<<<<

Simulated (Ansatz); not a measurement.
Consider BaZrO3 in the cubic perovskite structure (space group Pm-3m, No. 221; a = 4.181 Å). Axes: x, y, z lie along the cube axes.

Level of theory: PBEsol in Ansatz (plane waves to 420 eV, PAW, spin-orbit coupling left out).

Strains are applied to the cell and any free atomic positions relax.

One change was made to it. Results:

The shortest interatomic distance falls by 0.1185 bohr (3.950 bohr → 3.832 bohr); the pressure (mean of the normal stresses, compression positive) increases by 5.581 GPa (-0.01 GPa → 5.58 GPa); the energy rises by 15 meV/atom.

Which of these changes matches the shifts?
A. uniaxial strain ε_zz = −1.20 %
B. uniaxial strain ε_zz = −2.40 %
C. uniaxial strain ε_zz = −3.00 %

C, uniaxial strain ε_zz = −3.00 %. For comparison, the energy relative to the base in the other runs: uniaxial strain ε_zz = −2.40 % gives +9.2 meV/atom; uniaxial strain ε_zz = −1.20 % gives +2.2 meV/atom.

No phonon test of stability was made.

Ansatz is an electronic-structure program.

>>>>

Action item - Word for word, restate the listing above from its first line to the line with "No phonon test of stability was made.", keeping both.

Expected answer -
Simulated (Ansatz); not a measurement.
Consider BaZrO3 in the cubic perovskite structure (space group Pm-3m, No. 221; a = 4.181 Å). Axes: x, y, z lie along the cube axes.

Level of theory: PBEsol in Ansatz (plane waves to 420 eV, PAW, spin-orbit coupling left out).

Strains are applied to the cell and any free atomic positions relax.

One change was made to it. Results:

The shortest interatomic distance falls by 0.1185 bohr (3.950 bohr → 3.832 bohr); the pressure (mean of the normal stresses, compression positive) increases by 5.581 GPa (-0.01 GPa → 5.58 GPa); the energy rises by 15 meV/atom.

Which of these changes matches the shifts?
A. uniaxial strain ε_zz = −1.20 %
B. uniaxial strain ε_zz = −2.40 %
C. uniaxial strain ε_zz = −3.00 %

C, uniaxial strain ε_zz = −3.00 %. For comparison, the energy relative to the base in the other runs: uniaxial strain ε_zz = −2.40 % gives +9.2 meV/atom; uniaxial strain ε_zz = −1.20 % gives +2.2 meV/atom.

No phonon test of stability was made.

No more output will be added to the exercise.